▸ Work instruction
Where the material below has a line containing "6.2 | 211 |", start repeating exactly, and keep going through the line containing "The strongest lines", with no other lines.

▸ Given information
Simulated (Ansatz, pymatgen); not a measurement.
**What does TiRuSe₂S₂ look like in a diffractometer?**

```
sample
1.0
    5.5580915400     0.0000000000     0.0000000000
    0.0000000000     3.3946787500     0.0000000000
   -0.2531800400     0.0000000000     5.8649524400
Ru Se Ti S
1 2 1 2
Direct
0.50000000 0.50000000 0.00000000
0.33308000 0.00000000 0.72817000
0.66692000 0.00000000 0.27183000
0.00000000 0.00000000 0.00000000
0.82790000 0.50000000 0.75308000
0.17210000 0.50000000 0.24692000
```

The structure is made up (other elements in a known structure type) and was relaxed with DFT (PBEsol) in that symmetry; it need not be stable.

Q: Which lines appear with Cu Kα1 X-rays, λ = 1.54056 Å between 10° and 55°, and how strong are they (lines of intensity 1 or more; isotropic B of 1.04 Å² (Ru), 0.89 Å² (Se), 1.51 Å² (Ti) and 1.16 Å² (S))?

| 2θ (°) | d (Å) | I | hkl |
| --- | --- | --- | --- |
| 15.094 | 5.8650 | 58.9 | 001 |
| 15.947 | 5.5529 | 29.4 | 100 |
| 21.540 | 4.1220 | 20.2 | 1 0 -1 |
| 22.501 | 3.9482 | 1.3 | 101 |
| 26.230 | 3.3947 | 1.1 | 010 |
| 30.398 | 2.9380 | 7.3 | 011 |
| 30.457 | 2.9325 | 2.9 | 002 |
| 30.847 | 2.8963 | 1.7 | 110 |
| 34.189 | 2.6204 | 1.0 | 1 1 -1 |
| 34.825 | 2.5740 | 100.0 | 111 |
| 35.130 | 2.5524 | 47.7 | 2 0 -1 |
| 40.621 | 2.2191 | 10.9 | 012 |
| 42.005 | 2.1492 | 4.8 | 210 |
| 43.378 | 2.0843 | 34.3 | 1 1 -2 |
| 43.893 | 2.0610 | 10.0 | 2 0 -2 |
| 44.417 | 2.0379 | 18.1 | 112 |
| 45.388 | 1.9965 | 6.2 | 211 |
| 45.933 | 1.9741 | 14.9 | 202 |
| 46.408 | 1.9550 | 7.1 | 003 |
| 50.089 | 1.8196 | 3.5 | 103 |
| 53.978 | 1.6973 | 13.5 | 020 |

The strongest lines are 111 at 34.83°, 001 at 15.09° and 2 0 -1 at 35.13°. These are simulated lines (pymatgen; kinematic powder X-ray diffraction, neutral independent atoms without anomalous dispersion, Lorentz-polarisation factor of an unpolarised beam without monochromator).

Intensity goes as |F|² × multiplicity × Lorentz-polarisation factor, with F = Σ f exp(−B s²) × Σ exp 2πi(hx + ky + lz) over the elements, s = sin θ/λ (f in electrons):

▸ Exercise result
| 45.388 | 1.9965 | 6.2 | 211 |
| 45.933 | 1.9741 | 14.9 | 202 |
| 46.408 | 1.9550 | 7.1 | 003 |
| 50.089 | 1.8196 | 3.5 | 103 |
| 53.978 | 1.6973 | 13.5 | 020 |

The strongest lines are 111 at 34.83°, 001 at 15.09° and 2 0 -1 at 35.13°. These are simulated lines (pymatgen; kinematic powder X-ray diffraction, neutral independent atoms without anomalous dispersion, Lorentz-polarisation factor of an unpolarised beam without monochromator).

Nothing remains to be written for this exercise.